ASSIGNMENT: For the material below, output exactly the span from the line with "One change: A, HfBrCl₃" to the line with "Q: What does the change do to HOMO and LUMO?", including both, and nothing besides.

RECORDS SHOWN:
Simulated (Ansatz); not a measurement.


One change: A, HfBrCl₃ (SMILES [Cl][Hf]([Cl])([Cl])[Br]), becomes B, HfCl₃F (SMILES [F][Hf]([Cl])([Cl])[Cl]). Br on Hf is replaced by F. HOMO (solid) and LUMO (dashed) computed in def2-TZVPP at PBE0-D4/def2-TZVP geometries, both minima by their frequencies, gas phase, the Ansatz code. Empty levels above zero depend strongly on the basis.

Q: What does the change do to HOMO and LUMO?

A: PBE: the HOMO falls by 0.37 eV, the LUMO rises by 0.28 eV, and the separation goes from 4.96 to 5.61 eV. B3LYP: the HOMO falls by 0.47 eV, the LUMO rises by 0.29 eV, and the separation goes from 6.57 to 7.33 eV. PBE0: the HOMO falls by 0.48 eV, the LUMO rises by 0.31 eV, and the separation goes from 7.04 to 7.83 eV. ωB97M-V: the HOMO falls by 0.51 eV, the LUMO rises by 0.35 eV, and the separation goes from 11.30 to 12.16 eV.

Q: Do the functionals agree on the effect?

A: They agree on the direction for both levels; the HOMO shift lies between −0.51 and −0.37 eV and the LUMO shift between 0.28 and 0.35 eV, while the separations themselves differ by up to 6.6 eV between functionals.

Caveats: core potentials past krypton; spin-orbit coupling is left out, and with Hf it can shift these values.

YOUR SOLUTION:
One change: A, HfBrCl₃ (SMILES [Cl][Hf]([Cl])([Cl])[Br]), becomes B, HfCl₃F (SMILES [F][Hf]([Cl])([Cl])[Cl]). Br on Hf is replaced by F. HOMO (solid) and LUMO (dashed) computed in def2-TZVPP at PBE0-D4/def2-TZVP geometries, both minima by their frequencies, gas phase, the Ansatz code. Empty levels above zero depend strongly on the basis.

Q: What does the change do to HOMO and LUMO?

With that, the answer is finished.